________________________________________

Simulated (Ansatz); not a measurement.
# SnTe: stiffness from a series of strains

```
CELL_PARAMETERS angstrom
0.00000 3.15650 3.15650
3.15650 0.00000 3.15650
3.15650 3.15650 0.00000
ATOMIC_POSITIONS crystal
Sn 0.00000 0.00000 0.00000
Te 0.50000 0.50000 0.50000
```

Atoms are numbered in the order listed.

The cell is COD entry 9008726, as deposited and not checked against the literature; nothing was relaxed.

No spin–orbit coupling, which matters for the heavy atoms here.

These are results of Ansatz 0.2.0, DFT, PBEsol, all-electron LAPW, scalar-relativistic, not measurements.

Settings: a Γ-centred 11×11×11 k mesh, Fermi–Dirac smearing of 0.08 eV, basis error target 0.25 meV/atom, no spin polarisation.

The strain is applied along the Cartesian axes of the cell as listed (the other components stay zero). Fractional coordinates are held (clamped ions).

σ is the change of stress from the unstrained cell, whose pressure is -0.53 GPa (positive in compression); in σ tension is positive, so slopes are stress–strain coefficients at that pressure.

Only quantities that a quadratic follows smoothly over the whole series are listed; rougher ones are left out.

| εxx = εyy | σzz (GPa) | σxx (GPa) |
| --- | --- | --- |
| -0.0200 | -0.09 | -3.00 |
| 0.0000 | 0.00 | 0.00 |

________________________________________

Exercise: The response should consist of every record, written out exactly as given.

Task response:
Simulated (Ansatz); not a measurement.
# SnTe: stiffness from a series of strains

```
CELL_PARAMETERS angstrom
0.00000 3.15650 3.15650
3.15650 0.00000 3.15650
3.15650 3.15650 0.00000
ATOMIC_POSITIONS crystal
Sn 0.00000 0.00000 0.00000
Te 0.50000 0.50000 0.50000
```

Atoms are numbered in the order listed.

The cell is COD entry 9008726, as deposited and not checked against the literature; nothing was relaxed.

No spin–orbit coupling, which matters for the heavy atoms here.

These are results of Ansatz 0.2.0, DFT, PBEsol, all-electron LAPW, scalar-relativistic, not measurements.

Settings: a Γ-centred 11×11×11 k mesh, Fermi–Dirac smearing of 0.08 eV, basis error target 0.25 meV/atom, no spin polarisation.

The strain is applied along the Cartesian axes of the cell as listed (the other components stay zero). Fractional coordinates are held (clamped ions).

σ is the change of stress from the unstrained cell, whose pressure is -0.53 GPa (positive in compression); in σ tension is positive, so slopes are stress–strain coefficients at that pressure.

Only quantities that a quadratic follows smoothly over the whole series are listed; rougher ones are left out.

| εxx = εyy | σzz (GPa) | σxx (GPa) |
| --- | --- | --- |
| -0.0200 | -0.09 | -3.00 |
| 0.0000 | 0.00 | 0.00 |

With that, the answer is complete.